◆ REQUIRED ACTION ◆
Reproduce the listing verbatim through the line with "Alike in both".

◆ GIVEN INFORMATION ◆
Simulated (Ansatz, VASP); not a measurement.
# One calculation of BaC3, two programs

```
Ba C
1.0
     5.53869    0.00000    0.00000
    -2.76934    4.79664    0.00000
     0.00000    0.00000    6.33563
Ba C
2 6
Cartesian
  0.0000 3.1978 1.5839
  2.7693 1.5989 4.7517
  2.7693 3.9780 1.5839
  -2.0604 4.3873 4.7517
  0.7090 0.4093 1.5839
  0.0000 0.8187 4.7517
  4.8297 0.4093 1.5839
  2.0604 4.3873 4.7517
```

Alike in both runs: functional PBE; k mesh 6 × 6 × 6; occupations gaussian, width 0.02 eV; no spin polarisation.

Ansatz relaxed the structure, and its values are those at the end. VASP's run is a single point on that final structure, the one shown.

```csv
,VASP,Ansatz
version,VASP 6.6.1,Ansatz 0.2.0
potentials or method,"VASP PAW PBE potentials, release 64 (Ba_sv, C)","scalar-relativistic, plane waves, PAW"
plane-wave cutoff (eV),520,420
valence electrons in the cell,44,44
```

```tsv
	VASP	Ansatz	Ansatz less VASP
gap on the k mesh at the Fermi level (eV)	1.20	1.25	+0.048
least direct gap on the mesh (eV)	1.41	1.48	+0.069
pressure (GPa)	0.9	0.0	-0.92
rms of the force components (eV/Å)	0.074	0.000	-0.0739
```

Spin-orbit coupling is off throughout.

◆ ANSWER SPACE ◆
Simulated (Ansatz, VASP); not a measurement.
# One calculation of BaC3, two programs

```
Ba C
1.0
     5.53869    0.00000    0.00000
    -2.76934    4.79664    0.00000
     0.00000    0.00000    6.33563
Ba C
2 6
Cartesian
  0.0000 3.1978 1.5839
  2.7693 1.5989 4.7517
  2.7693 3.9780 1.5839
  -2.0604 4.3873 4.7517
  0.7090 0.4093 1.5839
  0.0000 0.8187 4.7517
  4.8297 0.4093 1.5839
  2.0604 4.3873 4.7517
```

Alike in both runs: functional PBE; k mesh 6 × 6 × 6; occupations gaussian, width 0.02 eV; no spin polarisation.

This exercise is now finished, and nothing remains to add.